== DATA LISTING

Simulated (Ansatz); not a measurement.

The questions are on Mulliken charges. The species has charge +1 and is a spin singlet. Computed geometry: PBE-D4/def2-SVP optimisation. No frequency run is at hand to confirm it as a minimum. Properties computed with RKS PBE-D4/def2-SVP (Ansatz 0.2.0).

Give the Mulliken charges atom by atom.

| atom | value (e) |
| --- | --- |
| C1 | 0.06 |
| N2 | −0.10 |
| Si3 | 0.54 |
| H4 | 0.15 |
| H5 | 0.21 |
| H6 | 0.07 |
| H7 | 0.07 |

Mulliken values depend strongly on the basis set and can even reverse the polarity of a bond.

====

ACTIVITY
Write out each entry again, character for character.

SOLUTION
Simulated (Ansatz); not a measurement.

The questions are on Mulliken charges. The species has charge +1 and is a spin singlet. Computed geometry: PBE-D4/def2-SVP optimisation. No frequency run is at hand to confirm it as a minimum. Properties computed with RKS PBE-D4/def2-SVP (Ansatz 0.2.0).

Give the Mulliken charges atom by atom.

| atom | value (e) |
| --- | --- |
| C1 | 0.06 |
| N2 | −0.10 |
| Si3 | 0.54 |
| H4 | 0.15 |
| H5 | 0.21 |
| H6 | 0.07 |
| H7 | 0.07 |

Mulliken values depend strongly on the basis set and can even reverse the polarity of a bond.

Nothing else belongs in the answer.